_WORK INSTRUCTION_
Retype exactly the lines below, beginning with the first and ending with the line where "The numbers are" appears.

_DATA EXTRACTS_
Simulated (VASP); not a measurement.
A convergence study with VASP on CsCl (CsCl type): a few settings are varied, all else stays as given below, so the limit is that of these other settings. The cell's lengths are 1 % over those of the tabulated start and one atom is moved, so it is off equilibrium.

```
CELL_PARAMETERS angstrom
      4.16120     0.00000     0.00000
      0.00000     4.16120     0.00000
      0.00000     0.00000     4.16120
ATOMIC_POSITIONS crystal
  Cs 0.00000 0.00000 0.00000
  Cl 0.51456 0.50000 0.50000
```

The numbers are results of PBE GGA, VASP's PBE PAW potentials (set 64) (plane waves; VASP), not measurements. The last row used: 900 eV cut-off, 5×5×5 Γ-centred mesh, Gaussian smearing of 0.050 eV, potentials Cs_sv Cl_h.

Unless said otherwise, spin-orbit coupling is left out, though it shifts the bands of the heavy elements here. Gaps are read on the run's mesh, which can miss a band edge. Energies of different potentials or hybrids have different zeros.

_ANSWER BOX_
Simulated (VASP); not a measurement.
A convergence study with VASP on CsCl (CsCl type): a few settings are varied, all else stays as given below, so the limit is that of these other settings. The cell's lengths are 1 % over those of the tabulated start and one atom is moved, so it is off equilibrium.

```
CELL_PARAMETERS angstrom
      4.16120     0.00000     0.00000
      0.00000     4.16120     0.00000
      0.00000     0.00000     4.16120
ATOMIC_POSITIONS crystal
  Cs 0.00000 0.00000 0.00000
  Cl 0.51456 0.50000 0.50000
```

The numbers are results of PBE GGA, VASP's PBE PAW potentials (set 64) (plane waves; VASP), not measurements. The last row used: 900 eV cut-off, 5×5×5 Γ-centred mesh, Gaussian smearing of 0.050 eV, potentials Cs_sv Cl_h.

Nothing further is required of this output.